**** Data listing
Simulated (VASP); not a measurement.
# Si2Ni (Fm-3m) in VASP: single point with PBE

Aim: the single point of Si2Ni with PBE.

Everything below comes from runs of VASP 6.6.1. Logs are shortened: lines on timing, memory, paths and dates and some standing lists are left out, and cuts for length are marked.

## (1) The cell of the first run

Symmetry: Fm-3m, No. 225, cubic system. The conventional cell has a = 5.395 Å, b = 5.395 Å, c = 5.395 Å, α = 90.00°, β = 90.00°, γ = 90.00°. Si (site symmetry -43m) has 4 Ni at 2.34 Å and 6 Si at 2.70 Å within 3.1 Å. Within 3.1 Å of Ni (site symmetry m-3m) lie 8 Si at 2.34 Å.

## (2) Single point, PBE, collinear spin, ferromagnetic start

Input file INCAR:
********

__Work request__
Retype all of the entries precisely as they are.

__Reply__
Simulated (VASP); not a measurement.
# Si2Ni (Fm-3m) in VASP: single point with PBE

Aim: the single point of Si2Ni with PBE.

Everything below comes from runs of VASP 6.6.1. Logs are shortened: lines on timing, memory, paths and dates and some standing lists are left out, and cuts for length are marked.

## (1) The cell of the first run

Symmetry: Fm-3m, No. 225, cubic system. The conventional cell has a = 5.395 Å, b = 5.395 Å, c = 5.395 Å, α = 90.00°, β = 90.00°, γ = 90.00°. Si (site symmetry -43m) has 4 Ni at 2.34 Å and 6 Si at 2.70 Å within 3.1 Å. Within 3.1 Å of Ni (site symmetry m-3m) lie 8 Si at 2.34 Å.

## (2) Single point, PBE, collinear spin, ferromagnetic start

Input file INCAR:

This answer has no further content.